Work item — What appears from the first line of the records below through the line containing "(GaAs)1/(MgS)13 zinc blende" must be reproduced verbatim.

Information provided —
*** Block opens ***

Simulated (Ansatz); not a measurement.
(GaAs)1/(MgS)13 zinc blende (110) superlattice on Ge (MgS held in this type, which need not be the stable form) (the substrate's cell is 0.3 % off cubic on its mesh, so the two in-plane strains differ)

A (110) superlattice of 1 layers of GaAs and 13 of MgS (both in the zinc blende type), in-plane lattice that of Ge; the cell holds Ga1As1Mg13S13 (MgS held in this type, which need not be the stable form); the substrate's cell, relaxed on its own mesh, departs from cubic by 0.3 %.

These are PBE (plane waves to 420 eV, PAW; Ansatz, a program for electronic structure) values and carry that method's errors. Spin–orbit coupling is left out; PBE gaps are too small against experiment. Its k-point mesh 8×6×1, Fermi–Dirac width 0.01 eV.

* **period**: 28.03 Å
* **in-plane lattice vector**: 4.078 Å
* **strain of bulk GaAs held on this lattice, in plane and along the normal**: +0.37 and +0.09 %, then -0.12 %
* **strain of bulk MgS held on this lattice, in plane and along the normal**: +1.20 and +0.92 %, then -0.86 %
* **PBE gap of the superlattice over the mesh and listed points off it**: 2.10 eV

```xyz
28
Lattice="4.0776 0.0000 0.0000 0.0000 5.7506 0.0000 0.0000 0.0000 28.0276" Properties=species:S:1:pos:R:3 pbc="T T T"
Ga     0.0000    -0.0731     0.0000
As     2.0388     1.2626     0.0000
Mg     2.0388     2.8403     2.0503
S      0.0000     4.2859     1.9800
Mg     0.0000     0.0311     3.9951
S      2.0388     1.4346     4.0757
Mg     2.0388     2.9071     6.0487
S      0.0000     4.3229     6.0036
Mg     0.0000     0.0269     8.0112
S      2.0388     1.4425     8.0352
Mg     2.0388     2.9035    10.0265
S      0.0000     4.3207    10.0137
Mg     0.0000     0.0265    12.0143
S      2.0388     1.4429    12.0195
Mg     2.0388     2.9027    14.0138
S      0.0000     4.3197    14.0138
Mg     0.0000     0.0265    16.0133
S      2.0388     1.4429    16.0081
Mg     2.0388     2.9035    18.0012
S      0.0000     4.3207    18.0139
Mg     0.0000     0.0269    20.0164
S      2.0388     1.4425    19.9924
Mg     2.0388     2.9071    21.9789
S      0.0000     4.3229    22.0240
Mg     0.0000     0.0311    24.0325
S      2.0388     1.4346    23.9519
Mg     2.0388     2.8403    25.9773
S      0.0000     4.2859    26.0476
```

*** Block closes ***

Answer space —
Simulated (Ansatz); not a measurement.
(GaAs)1/(MgS)13 zinc blende (110) superlattice on Ge (MgS held in this type, which need not be the stable form) (the substrate's cell is 0.3 % off cubic on its mesh, so the two in-plane strains differ)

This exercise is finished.